Given data section start

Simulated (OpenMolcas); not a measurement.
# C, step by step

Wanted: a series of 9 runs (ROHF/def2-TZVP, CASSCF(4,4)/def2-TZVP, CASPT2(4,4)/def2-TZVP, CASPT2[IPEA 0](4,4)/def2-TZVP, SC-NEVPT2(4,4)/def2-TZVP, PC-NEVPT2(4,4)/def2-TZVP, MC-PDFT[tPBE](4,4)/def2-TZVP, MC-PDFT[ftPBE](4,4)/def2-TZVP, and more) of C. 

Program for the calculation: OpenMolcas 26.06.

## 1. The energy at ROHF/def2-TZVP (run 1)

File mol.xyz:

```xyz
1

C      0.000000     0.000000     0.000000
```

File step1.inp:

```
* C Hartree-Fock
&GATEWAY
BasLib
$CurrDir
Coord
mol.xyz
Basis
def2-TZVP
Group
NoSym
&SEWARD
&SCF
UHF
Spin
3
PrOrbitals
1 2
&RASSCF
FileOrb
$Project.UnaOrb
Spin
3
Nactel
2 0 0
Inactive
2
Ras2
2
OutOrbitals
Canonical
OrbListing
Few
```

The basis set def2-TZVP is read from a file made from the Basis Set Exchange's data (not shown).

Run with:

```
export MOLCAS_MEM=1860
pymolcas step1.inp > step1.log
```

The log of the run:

Given data section end

Work task: Write down exactly the span of lines above from the one containing "# C, step by step" to the one containing "The basis set def2-TZVP", both ends included.

Exercise result:
# C, step by step

Wanted: a series of 9 runs (ROHF/def2-TZVP, CASSCF(4,4)/def2-TZVP, CASPT2(4,4)/def2-TZVP, CASPT2[IPEA 0](4,4)/def2-TZVP, SC-NEVPT2(4,4)/def2-TZVP, PC-NEVPT2(4,4)/def2-TZVP, MC-PDFT[tPBE](4,4)/def2-TZVP, MC-PDFT[ftPBE](4,4)/def2-TZVP, and more) of C. 

Program for the calculation: OpenMolcas 26.06.

## 1. The energy at ROHF/def2-TZVP (run 1)

File mol.xyz:

```xyz
1

C      0.000000     0.000000     0.000000
```

File step1.inp:

```
* C Hartree-Fock
&GATEWAY
BasLib
$CurrDir
Coord
mol.xyz
Basis
def2-TZVP
Group
NoSym
&SEWARD
&SCF
UHF
Spin
3
PrOrbitals
1 2
&RASSCF
FileOrb
$Project.UnaOrb
Spin
3
Nactel
2 0 0
Inactive
2
Ras2
2
OutOrbitals
Canonical
OrbListing
Few
```

The basis set def2-TZVP is read from a file made from the Basis Set Exchange's data (not shown).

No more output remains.